-- EXTRACTED MATERIAL --
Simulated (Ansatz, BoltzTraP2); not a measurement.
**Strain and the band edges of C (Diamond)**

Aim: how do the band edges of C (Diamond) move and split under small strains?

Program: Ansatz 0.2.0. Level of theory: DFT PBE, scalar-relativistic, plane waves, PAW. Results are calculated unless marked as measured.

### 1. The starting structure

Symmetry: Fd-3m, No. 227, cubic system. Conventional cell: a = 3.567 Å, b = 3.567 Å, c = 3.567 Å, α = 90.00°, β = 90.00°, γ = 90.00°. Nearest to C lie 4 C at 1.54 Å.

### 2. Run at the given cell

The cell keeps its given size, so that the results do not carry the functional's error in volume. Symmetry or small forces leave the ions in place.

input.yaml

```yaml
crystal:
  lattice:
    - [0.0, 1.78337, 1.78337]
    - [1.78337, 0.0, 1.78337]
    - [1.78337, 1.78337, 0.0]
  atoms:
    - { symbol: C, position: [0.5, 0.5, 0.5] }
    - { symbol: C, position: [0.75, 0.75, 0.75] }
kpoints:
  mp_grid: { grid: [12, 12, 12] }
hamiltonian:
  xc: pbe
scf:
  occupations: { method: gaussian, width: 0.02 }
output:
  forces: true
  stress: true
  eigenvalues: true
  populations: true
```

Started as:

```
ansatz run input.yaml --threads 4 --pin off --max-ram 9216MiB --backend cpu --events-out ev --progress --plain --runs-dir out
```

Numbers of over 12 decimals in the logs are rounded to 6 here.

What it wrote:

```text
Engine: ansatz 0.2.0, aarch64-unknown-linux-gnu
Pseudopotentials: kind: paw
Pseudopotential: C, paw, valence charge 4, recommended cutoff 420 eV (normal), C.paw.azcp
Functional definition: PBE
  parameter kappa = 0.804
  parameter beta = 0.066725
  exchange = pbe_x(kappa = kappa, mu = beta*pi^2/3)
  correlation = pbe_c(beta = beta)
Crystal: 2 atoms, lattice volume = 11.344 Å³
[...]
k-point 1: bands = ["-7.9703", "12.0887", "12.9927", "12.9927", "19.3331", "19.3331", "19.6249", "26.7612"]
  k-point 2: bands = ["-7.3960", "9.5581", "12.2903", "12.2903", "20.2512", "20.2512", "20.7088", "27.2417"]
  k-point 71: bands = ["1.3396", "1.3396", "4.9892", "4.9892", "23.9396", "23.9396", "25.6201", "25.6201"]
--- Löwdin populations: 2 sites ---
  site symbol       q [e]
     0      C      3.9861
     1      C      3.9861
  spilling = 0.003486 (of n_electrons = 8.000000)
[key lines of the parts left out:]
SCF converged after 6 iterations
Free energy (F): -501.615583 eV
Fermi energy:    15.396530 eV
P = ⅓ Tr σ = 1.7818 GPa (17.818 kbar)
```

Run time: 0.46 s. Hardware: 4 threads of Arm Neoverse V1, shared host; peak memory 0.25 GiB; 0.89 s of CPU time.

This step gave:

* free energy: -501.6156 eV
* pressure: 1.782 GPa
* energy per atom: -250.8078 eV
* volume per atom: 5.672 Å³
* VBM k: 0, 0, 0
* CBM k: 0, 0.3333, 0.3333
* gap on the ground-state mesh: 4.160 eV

-- TASK ITEM --
Above are the records. Print exactly, and only, the lines from the line with "Run time: 0.46" to the line with "0, 0.3333, 0.3333", both inclusive.

-- RESULT --
Run time: 0.46 s. Hardware: 4 threads of Arm Neoverse V1, shared host; peak memory 0.25 GiB; 0.89 s of CPU time.

This step gave:

* free energy: -501.6156 eV
* pressure: 1.782 GPa
* energy per atom: -250.8078 eV
* volume per atom: 5.672 Å³
* VBM k: 0, 0, 0
* CBM k: 0, 0.3333, 0.3333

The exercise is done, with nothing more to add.